:: PROVIDED INFORMATION ::
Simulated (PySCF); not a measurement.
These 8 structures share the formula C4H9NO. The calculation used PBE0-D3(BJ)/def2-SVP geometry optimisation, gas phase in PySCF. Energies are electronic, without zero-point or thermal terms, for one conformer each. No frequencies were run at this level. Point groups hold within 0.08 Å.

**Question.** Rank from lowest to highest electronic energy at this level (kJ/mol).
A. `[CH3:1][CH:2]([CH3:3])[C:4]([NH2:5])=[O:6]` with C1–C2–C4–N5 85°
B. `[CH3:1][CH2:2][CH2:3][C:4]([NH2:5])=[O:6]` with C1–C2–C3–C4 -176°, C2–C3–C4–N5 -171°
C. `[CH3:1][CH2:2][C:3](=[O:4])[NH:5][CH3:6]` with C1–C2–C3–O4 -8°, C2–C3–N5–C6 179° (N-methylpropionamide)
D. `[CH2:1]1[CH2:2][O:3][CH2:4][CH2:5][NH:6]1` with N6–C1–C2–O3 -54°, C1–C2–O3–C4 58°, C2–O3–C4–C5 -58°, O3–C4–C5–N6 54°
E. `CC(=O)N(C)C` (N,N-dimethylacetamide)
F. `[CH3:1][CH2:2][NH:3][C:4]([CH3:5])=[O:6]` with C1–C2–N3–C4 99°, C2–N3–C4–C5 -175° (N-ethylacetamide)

:: EXERCISE ::
Everything in the data above must be restated verbatim.

:: EXERCISE RESPONSE ::
Simulated (PySCF); not a measurement.
These 8 structures share the formula C4H9NO. The calculation used PBE0-D3(BJ)/def2-SVP geometry optimisation, gas phase in PySCF. Energies are electronic, without zero-point or thermal terms, for one conformer each. No frequencies were run at this level. Point groups hold within 0.08 Å.

**Question.** Rank from lowest to highest electronic energy at this level (kJ/mol).
A. `[CH3:1][CH:2]([CH3:3])[C:4]([NH2:5])=[O:6]` with C1–C2–C4–N5 85°
B. `[CH3:1][CH2:2][CH2:3][C:4]([NH2:5])=[O:6]` with C1–C2–C3–C4 -176°, C2–C3–C4–N5 -171°
C. `[CH3:1][CH2:2][C:3](=[O:4])[NH:5][CH3:6]` with C1–C2–C3–O4 -8°, C2–C3–N5–C6 179° (N-methylpropionamide)
D. `[CH2:1]1[CH2:2][O:3][CH2:4][CH2:5][NH:6]1` with N6–C1–C2–O3 -54°, C1–C2–O3–C4 58°, C2–O3–C4–C5 -58°, O3–C4–C5–N6 54°
E. `CC(=O)N(C)C` (N,N-dimethylacetamide)
F. `[CH3:1][CH2:2][NH:3][C:4]([CH3:5])=[O:6]` with C1–C2–N3–C4 99°, C2–N3–C4–C5 -175° (N-ethylacetamide)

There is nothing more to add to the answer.